*** Begin section ***

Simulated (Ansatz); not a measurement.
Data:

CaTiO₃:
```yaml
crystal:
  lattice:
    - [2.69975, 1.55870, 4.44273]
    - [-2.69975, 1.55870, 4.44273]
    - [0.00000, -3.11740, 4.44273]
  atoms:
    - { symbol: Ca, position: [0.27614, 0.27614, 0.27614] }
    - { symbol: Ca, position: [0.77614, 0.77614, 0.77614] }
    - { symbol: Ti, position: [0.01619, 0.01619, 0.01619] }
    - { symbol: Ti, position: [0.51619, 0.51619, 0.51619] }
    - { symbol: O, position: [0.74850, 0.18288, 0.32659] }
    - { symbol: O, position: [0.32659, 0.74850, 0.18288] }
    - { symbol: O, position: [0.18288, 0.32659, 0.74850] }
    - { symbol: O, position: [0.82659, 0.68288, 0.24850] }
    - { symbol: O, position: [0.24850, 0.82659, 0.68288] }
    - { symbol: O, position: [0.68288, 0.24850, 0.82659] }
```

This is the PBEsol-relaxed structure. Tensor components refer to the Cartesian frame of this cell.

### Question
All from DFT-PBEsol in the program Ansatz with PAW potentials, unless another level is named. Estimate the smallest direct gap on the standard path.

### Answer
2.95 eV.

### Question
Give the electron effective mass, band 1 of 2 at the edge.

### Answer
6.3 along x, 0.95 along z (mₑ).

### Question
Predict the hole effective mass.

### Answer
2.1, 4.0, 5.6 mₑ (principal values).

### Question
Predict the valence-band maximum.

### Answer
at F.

*** End section ***

> **EXERCISE**
Please output the full listing, keeping every character the same.

> **WRITTEN REPLY**
Simulated (Ansatz); not a measurement.
Data:

CaTiO₃:
```yaml
crystal:
  lattice:
    - [2.69975, 1.55870, 4.44273]
    - [-2.69975, 1.55870, 4.44273]
    - [0.00000, -3.11740, 4.44273]
  atoms:
    - { symbol: Ca, position: [0.27614, 0.27614, 0.27614] }
    - { symbol: Ca, position: [0.77614, 0.77614, 0.77614] }
    - { symbol: Ti, position: [0.01619, 0.01619, 0.01619] }
    - { symbol: Ti, position: [0.51619, 0.51619, 0.51619] }
    - { symbol: O, position: [0.74850, 0.18288, 0.32659] }
    - { symbol: O, position: [0.32659, 0.74850, 0.18288] }
    - { symbol: O, position: [0.18288, 0.32659, 0.74850] }
    - { symbol: O, position: [0.82659, 0.68288, 0.24850] }
    - { symbol: O, position: [0.24850, 0.82659, 0.68288] }
    - { symbol: O, position: [0.68288, 0.24850, 0.82659] }
```

This is the PBEsol-relaxed structure. Tensor components refer to the Cartesian frame of this cell.

### Question
All from DFT-PBEsol in the program Ansatz with PAW potentials, unless another level is named. Estimate the smallest direct gap on the standard path.

### Answer
2.95 eV.

### Question
Give the electron effective mass, band 1 of 2 at the edge.

### Answer
6.3 along x, 0.95 along z (mₑ).

### Question
Predict the hole effective mass.

### Answer
2.1, 4.0, 5.6 mₑ (principal values).

### Question
Predict the valence-band maximum.

### Answer
at F.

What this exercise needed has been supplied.